______

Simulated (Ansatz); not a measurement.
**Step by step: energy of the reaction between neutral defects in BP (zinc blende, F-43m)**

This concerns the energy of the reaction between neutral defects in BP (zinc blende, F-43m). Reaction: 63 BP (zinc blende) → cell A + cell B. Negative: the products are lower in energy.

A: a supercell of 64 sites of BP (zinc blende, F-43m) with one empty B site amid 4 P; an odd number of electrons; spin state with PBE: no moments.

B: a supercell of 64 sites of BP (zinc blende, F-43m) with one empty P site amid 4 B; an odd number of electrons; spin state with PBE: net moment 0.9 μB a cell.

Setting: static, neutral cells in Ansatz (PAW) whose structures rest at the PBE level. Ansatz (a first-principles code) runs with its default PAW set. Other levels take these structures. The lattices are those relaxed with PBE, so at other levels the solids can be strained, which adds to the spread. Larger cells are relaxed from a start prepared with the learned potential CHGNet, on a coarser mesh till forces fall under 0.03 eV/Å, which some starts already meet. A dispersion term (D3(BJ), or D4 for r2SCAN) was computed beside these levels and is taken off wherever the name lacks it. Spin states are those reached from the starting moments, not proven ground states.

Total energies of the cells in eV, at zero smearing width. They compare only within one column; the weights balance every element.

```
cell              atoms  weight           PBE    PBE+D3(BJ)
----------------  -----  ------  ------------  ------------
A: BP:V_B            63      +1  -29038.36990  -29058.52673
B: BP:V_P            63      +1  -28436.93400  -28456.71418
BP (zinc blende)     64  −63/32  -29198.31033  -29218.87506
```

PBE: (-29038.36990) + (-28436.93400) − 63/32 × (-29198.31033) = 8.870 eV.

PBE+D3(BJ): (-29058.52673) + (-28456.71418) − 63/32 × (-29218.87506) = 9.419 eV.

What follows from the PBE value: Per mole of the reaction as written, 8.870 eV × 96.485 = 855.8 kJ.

______

→ WORK TASK: Write out exactly the lines from the start of the material through the line with "This concerns the". No other output is expected.

→ EXERCISE RESULT:
Simulated (Ansatz); not a measurement.
**Step by step: energy of the reaction between neutral defects in BP (zinc blende, F-43m)**

This concerns the energy of the reaction between neutral defects in BP (zinc blende, F-43m). Reaction: 63 BP (zinc blende) → cell A + cell B. Negative: the products are lower in energy.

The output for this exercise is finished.